## Work item
Write out exactly what each line says, starting with the first line below and ending on the one with "-486 J/K at 2150 K.".

## Data section
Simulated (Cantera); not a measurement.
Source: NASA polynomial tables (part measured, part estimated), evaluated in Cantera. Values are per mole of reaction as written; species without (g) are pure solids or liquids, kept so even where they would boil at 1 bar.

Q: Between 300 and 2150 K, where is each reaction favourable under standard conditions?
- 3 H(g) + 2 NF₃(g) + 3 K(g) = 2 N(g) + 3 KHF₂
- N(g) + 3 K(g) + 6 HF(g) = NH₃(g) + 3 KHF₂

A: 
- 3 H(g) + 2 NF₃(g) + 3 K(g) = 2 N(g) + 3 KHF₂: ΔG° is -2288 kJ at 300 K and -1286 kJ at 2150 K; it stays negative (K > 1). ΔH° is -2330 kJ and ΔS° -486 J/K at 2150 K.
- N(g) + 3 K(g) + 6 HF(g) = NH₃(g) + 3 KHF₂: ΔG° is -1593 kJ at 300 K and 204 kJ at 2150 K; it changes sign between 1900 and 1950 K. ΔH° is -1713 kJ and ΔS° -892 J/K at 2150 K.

## Response area
Simulated (Cantera); not a measurement.
Source: NASA polynomial tables (part measured, part estimated), evaluated in Cantera. Values are per mole of reaction as written; species without (g) are pure solids or liquids, kept so even where they would boil at 1 bar.

Q: Between 300 and 2150 K, where is each reaction favourable under standard conditions?
- 3 H(g) + 2 NF₃(g) + 3 K(g) = 2 N(g) + 3 KHF₂
- N(g) + 3 K(g) + 6 HF(g) = NH₃(g) + 3 KHF₂

A: 
- 3 H(g) + 2 NF₃(g) + 3 K(g) = 2 N(g) + 3 KHF₂: ΔG° is -2288 kJ at 300 K and -1286 kJ at 2150 K; it stays negative (K > 1). ΔH° is -2330 kJ and ΔS° -486 J/K at 2150 K.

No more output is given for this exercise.